**Brief:** Set down each line of the listing exactly as it reads.

===== Data provided
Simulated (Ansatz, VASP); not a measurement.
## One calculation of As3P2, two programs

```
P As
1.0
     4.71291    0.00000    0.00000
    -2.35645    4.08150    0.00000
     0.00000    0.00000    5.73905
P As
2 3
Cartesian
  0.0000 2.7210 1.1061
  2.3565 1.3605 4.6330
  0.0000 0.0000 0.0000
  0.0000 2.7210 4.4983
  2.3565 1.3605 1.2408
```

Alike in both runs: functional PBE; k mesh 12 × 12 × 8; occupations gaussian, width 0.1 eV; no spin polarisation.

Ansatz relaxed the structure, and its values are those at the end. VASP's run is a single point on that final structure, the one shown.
==========

**Your response:**
Simulated (Ansatz, VASP); not a measurement.
## One calculation of As3P2, two programs

```
P As
1.0
     4.71291    0.00000    0.00000
    -2.35645    4.08150    0.00000
     0.00000    0.00000    5.73905
P As
2 3
Cartesian
  0.0000 2.7210 1.1061
  2.3565 1.3605 4.6330
  0.0000 0.0000 0.0000
  0.0000 2.7210 4.4983
  2.3565 1.3605 1.2408
```

Alike in both runs: functional PBE; k mesh 12 × 12 × 8; occupations gaussian, width 0.1 eV; no spin polarisation.

Ansatz relaxed the structure, and its values are those at the end. VASP's run is a single point on that final structure, the one shown.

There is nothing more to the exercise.